##############################

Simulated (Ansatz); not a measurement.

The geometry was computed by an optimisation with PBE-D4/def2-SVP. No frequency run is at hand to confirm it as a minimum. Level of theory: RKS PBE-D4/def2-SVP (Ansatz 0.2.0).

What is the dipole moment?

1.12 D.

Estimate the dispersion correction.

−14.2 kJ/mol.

##############################

Activity:
Your task is to transcribe, with no changes, only the lines of the listing above that lie between the line holding "The geometry was" and the line holding "Estimate the dispersion correction.", inclusive.

Written answer:
The geometry was computed by an optimisation with PBE-D4/def2-SVP. No frequency run is at hand to confirm it as a minimum. Level of theory: RKS PBE-D4/def2-SVP (Ansatz 0.2.0).

What is the dipole moment?

1.12 D.

Estimate the dispersion correction.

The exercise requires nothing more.